→ **Data extracts**
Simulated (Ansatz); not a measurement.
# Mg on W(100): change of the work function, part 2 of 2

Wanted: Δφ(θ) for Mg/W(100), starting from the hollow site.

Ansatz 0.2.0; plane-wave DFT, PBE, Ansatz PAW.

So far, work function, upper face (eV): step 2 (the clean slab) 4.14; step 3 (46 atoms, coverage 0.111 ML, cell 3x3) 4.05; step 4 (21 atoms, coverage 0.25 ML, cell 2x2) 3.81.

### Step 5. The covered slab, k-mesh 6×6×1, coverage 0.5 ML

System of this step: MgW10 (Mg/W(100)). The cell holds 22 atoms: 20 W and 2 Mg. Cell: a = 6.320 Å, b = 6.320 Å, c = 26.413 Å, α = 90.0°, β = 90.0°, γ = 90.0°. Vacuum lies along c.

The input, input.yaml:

→ **Action item**
Could you repeat exactly the lines in the listing above from the one with "Ansatz 0.2.0; plane-wave" down to the one with "System of this"? Include both of those lines.

→ **Expected answer**
Ansatz 0.2.0; plane-wave DFT, PBE, Ansatz PAW.

So far, work function, upper face (eV): step 2 (the clean slab) 4.14; step 3 (46 atoms, coverage 0.111 ML, cell 3x3) 4.05; step 4 (21 atoms, coverage 0.25 ML, cell 2x2) 3.81.

### Step 5. The covered slab, k-mesh 6×6×1, coverage 0.5 ML

System of this step: MgW10 (Mg/W(100)). The cell holds 22 atoms: 20 W and 2 Mg. Cell: a = 6.320 Å, b = 6.320 Å, c = 26.413 Å, α = 90.0°, β = 90.0°, γ = 90.0°. Vacuum lies along c.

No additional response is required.